-- Stored data --
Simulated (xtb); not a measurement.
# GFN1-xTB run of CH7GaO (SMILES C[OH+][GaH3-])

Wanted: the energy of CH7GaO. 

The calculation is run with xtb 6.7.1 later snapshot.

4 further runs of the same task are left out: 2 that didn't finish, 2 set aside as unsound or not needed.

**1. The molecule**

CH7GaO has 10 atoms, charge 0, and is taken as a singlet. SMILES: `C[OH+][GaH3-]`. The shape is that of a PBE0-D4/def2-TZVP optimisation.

-- Activity --
Write the entries out once more, exactly as they were given.

-- Response area --
Simulated (xtb); not a measurement.
# GFN1-xTB run of CH7GaO (SMILES C[OH+][GaH3-])

Wanted: the energy of CH7GaO. 

The calculation is run with xtb 6.7.1 later snapshot.

4 further runs of the same task are left out: 2 that didn't finish, 2 set aside as unsound or not needed.

**1. The molecule**

CH7GaO has 10 atoms, charge 0, and is taken as a singlet. SMILES: `C[OH+][GaH3-]`. The shape is that of a PBE0-D4/def2-TZVP optimisation.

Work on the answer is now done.